**Exercise:** Set down a word-for-word copy of the data below, limited to the lines from the first through the line with "- PBEsol lowest".

**Information supplied:**
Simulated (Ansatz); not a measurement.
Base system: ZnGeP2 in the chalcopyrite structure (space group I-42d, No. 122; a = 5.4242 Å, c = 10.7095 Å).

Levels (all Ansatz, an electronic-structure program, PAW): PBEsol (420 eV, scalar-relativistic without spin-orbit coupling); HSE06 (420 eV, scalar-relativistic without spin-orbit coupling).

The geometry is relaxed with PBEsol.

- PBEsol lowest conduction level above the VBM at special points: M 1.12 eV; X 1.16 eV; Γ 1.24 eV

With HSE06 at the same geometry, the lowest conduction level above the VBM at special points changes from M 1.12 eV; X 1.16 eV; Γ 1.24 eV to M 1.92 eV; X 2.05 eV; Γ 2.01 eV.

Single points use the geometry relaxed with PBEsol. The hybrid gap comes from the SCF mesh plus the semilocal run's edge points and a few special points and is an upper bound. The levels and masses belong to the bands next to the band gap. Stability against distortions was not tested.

**Result:**
Simulated (Ansatz); not a measurement.
Base system: ZnGeP2 in the chalcopyrite structure (space group I-42d, No. 122; a = 5.4242 Å, c = 10.7095 Å).

Levels (all Ansatz, an electronic-structure program, PAW): PBEsol (420 eV, scalar-relativistic without spin-orbit coupling); HSE06 (420 eV, scalar-relativistic without spin-orbit coupling).

The geometry is relaxed with PBEsol.

- PBEsol lowest conduction level above the VBM at special points: M 1.12 eV; X 1.16 eV; Γ 1.24 eV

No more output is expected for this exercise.